━━━━━━

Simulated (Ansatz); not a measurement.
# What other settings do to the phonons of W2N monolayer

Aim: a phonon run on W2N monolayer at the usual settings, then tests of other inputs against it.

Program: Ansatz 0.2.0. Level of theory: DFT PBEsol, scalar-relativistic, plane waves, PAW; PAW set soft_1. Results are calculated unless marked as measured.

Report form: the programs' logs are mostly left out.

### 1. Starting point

━━━━━━

### BRIEF
All the lines above should be written out once more, exactly.

### ANSWER SPACE
Simulated (Ansatz); not a measurement.
# What other settings do to the phonons of W2N monolayer

Aim: a phonon run on W2N monolayer at the usual settings, then tests of other inputs against it.

Program: Ansatz 0.2.0. Level of theory: DFT PBEsol, scalar-relativistic, plane waves, PAW; PAW set soft_1. Results are calculated unless marked as measured.

Report form: the programs' logs are mostly left out.

### 1. Starting point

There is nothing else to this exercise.